Give again the entries below exactly, beginning at the first line and ending at the line with "Give the stress".

┌────────

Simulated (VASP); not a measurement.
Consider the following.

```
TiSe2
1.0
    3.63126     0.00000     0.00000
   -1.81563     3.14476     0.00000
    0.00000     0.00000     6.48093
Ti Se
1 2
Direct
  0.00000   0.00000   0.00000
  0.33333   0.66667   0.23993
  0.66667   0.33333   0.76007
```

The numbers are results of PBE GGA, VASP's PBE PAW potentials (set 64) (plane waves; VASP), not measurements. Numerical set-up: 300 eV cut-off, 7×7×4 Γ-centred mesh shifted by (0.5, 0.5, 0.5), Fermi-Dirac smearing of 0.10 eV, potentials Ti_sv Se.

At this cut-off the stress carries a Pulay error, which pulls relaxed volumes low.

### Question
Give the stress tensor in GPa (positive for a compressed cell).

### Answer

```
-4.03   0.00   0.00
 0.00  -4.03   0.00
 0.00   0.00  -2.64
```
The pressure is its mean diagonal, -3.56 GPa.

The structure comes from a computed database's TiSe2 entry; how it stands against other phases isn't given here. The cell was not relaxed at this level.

└────────

Answer section:
Simulated (VASP); not a measurement.
Consider the following.

```
TiSe2
1.0
    3.63126     0.00000     0.00000
   -1.81563     3.14476     0.00000
    0.00000     0.00000     6.48093
Ti Se
1 2
Direct
  0.00000   0.00000   0.00000
  0.33333   0.66667   0.23993
  0.66667   0.33333   0.76007
```

The numbers are results of PBE GGA, VASP's PBE PAW potentials (set 64) (plane waves; VASP), not measurements. Numerical set-up: 300 eV cut-off, 7×7×4 Γ-centred mesh shifted by (0.5, 0.5, 0.5), Fermi-Dirac smearing of 0.10 eV, potentials Ti_sv Se.

At this cut-off the stress carries a Pulay error, which pulls relaxed volumes low.

### Question
Give the stress tensor in GPa (positive for a compressed cell).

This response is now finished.